┄┄┄┄┄┄┄┄┄┄┄┄┄┄┄┄┄┄┄┄

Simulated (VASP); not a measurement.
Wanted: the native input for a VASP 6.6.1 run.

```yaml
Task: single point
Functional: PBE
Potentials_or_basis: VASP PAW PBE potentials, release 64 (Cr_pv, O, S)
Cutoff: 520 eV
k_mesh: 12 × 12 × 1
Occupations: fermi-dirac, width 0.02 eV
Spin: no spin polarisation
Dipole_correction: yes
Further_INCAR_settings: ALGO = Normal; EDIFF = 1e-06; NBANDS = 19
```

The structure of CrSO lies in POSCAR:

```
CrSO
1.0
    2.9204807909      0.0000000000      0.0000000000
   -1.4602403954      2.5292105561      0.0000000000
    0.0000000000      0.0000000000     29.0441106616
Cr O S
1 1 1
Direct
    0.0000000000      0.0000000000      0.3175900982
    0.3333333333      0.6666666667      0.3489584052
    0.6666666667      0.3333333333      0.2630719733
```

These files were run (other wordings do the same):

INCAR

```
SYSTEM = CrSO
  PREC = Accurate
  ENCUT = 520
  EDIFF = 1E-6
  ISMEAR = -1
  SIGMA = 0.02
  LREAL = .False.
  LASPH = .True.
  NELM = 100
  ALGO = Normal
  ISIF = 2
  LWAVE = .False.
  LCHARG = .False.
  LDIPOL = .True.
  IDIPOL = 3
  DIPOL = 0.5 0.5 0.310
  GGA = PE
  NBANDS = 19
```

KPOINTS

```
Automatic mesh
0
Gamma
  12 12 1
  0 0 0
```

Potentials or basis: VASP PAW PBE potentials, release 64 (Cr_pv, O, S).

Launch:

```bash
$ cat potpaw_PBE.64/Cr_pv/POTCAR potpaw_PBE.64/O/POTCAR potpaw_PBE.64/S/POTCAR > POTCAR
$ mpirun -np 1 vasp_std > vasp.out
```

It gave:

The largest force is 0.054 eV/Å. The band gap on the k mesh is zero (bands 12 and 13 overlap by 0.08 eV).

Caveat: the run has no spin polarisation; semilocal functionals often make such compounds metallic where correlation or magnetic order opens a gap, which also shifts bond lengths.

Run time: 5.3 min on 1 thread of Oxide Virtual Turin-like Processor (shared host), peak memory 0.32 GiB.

┄┄┄┄┄┄┄┄┄┄┄┄┄┄┄┄┄┄┄┄

> _ACTION ITEM_: Only an exact copy of the listing above, from its first line up to and including the line with "Caveat: the run", counts as the answer.

> _SOLUTION_:
Simulated (VASP); not a measurement.
Wanted: the native input for a VASP 6.6.1 run.

```yaml
Task: single point
Functional: PBE
Potentials_or_basis: VASP PAW PBE potentials, release 64 (Cr_pv, O, S)
Cutoff: 520 eV
k_mesh: 12 × 12 × 1
Occupations: fermi-dirac, width 0.02 eV
Spin: no spin polarisation
Dipole_correction: yes
Further_INCAR_settings: ALGO = Normal; EDIFF = 1e-06; NBANDS = 19
```

The structure of CrSO lies in POSCAR:

```
CrSO
1.0
    2.9204807909      0.0000000000      0.0000000000
   -1.4602403954      2.5292105561      0.0000000000
    0.0000000000      0.0000000000     29.0441106616
Cr O S
1 1 1
Direct
    0.0000000000      0.0000000000      0.3175900982
    0.3333333333      0.6666666667      0.3489584052
    0.6666666667      0.3333333333      0.2630719733
```

These files were run (other wordings do the same):

INCAR

```
SYSTEM = CrSO
  PREC = Accurate
  ENCUT = 520
  EDIFF = 1E-6
  ISMEAR = -1
  SIGMA = 0.02
  LREAL = .False.
  LASPH = .True.
  NELM = 100
  ALGO = Normal
  ISIF = 2
  LWAVE = .False.
  LCHARG = .False.
  LDIPOL = .True.
  IDIPOL = 3
  DIPOL = 0.5 0.5 0.310
  GGA = PE
  NBANDS = 19
```

KPOINTS

```
Automatic mesh
0
Gamma
  12 12 1
  0 0 0
```

Potentials or basis: VASP PAW PBE potentials, release 64 (Cr_pv, O, S).

Launch:

```bash
$ cat potpaw_PBE.64/Cr_pv/POTCAR potpaw_PBE.64/O/POTCAR potpaw_PBE.64/S/POTCAR > POTCAR
$ mpirun -np 1 vasp_std > vasp.out
```

It gave:

The largest force is 0.054 eV/Å. The band gap on the k mesh is zero (bands 12 and 13 overlap by 0.08 eV).

Caveat: the run has no spin polarisation; semilocal functionals often make such compounds metallic where correlation or magnetic order opens a gap, which also shifts bond lengths.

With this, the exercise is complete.